ACTION ITEM.
Using the listing below, set down exactly the lines starting at the line that contains "-11.3 | -2.31 |" and ending at the line that contains "12.8 | -1.58 |", both included, and no others.

RECORDS SUPPLIED.
==================================================

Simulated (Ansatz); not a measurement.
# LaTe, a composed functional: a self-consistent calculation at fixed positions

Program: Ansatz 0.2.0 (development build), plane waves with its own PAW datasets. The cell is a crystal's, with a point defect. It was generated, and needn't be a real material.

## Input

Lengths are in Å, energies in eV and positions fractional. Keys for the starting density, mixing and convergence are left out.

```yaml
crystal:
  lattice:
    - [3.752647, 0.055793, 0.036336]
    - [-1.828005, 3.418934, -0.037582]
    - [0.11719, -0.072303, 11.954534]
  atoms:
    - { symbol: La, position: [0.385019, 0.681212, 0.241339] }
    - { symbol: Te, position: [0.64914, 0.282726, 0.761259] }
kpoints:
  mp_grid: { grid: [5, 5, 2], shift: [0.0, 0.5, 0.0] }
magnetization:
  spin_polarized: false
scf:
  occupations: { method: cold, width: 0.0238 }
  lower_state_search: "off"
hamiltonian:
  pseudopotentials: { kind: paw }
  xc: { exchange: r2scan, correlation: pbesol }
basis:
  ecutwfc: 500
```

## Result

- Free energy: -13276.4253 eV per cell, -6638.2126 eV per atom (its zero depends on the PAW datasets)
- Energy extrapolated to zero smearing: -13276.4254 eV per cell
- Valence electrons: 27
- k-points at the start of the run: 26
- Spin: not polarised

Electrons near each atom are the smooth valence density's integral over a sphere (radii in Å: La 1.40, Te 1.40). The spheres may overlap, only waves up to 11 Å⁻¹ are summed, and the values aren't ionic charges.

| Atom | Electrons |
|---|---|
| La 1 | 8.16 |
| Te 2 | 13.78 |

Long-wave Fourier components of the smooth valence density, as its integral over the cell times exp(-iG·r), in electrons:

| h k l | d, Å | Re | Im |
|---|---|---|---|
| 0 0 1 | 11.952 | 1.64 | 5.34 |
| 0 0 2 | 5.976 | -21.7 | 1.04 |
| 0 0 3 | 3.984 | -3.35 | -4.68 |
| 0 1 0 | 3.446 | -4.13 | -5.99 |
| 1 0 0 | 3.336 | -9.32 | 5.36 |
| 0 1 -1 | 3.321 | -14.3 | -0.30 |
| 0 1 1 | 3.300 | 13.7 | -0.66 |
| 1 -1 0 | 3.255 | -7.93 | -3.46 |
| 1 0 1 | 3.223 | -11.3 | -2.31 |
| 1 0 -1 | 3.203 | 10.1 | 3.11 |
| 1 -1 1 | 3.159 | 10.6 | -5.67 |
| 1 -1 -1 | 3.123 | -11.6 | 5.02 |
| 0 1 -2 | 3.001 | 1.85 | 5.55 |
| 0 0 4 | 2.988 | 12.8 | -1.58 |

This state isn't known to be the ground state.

==================================================

WRITTEN REPLY.
| 1 0 1 | 3.223 | -11.3 | -2.31 |
| 1 0 -1 | 3.203 | 10.1 | 3.11 |
| 1 -1 1 | 3.159 | 10.6 | -5.67 |
| 1 -1 -1 | 3.123 | -11.6 | 5.02 |
| 0 1 -2 | 3.001 | 1.85 | 5.55 |
| 0 0 4 | 2.988 | 12.8 | -1.58 |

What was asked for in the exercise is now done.